DATASET ENTRIES |
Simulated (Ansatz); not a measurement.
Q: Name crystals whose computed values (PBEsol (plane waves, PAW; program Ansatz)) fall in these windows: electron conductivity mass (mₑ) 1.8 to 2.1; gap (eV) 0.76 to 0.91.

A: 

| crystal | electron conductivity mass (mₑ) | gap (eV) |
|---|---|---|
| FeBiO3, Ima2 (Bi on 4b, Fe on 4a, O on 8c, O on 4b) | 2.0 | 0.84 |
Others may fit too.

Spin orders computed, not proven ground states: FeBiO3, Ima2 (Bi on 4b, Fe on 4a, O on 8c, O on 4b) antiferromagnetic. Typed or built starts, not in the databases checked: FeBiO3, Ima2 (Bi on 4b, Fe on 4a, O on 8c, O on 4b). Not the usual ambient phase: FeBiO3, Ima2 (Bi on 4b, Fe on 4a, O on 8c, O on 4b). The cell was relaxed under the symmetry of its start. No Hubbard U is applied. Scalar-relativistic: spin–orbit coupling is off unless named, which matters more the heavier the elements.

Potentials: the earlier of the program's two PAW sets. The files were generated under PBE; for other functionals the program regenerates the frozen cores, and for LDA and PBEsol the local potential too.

ASSIGNED TASK | Print, unaltered, every line from the beginning of the material down to the line with "Others may fit too.".

YOUR SOLUTION |
Simulated (Ansatz); not a measurement.
Q: Name crystals whose computed values (PBEsol (plane waves, PAW; program Ansatz)) fall in these windows: electron conductivity mass (mₑ) 1.8 to 2.1; gap (eV) 0.76 to 0.91.

A: 

| crystal | electron conductivity mass (mₑ) | gap (eV) |
|---|---|---|
| FeBiO3, Ima2 (Bi on 4b, Fe on 4a, O on 8c, O on 4b) | 2.0 | 0.84 |
Others may fit too.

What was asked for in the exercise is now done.